== AVAILABLE DATA ==
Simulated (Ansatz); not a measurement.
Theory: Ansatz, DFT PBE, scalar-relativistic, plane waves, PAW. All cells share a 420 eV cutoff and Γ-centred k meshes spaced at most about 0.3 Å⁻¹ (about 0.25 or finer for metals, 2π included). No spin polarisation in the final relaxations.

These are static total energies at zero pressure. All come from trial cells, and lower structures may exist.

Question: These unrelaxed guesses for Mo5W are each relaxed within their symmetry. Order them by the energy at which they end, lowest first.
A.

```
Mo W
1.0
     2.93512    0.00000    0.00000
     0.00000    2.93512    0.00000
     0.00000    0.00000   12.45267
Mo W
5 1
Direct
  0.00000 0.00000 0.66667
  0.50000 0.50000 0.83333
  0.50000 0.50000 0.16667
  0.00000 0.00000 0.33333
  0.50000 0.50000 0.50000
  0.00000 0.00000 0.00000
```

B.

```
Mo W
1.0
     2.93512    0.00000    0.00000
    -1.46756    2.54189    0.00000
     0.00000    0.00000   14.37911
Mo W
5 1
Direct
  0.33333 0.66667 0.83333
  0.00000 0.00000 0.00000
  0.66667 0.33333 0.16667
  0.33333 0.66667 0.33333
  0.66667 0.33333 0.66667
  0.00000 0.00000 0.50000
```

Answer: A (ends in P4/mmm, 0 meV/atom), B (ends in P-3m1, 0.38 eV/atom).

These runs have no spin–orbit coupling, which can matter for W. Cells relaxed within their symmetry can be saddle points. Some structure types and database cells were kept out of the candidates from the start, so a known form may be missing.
===

- [TASK ITEM]:
Repeat, exactly and only, the lines from the beginning of the material through the line that contains "Theory: Ansatz, DFT".

- [ANSWER BOX]:
Simulated (Ansatz); not a measurement.
Theory: Ansatz, DFT PBE, scalar-relativistic, plane waves, PAW. All cells share a 420 eV cutoff and Γ-centred k meshes spaced at most about 0.3 Å⁻¹ (about 0.25 or finer for metals, 2π included). No spin polarisation in the final relaxations.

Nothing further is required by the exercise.